..............................
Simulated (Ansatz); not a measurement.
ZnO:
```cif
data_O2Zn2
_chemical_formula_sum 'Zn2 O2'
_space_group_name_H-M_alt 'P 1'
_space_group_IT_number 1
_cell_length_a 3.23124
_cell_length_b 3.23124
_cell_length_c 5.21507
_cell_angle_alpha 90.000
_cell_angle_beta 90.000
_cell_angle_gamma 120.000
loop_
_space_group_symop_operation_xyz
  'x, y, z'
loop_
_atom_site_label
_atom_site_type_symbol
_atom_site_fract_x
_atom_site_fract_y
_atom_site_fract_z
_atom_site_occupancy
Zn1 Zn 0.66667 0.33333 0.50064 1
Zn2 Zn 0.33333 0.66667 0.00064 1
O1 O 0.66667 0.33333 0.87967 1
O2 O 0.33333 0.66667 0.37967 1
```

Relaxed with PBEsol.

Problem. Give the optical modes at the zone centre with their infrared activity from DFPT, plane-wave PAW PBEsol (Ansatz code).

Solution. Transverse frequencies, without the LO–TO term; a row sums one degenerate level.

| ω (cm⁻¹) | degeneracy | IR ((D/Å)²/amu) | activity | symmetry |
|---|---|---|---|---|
..............................

• **WORK ITEM**
Since only part of the listing is wanted, copy exactly the lines from the one holding "Solution. Transverse frequencies, without" to the one holding "activity | symmetry |", both included.

• **WRITTEN REPLY**
Solution. Transverse frequencies, without the LO–TO term; a row sums one degenerate level.

| ω (cm⁻¹) | degeneracy | IR ((D/Å)²/amu) | activity | symmetry |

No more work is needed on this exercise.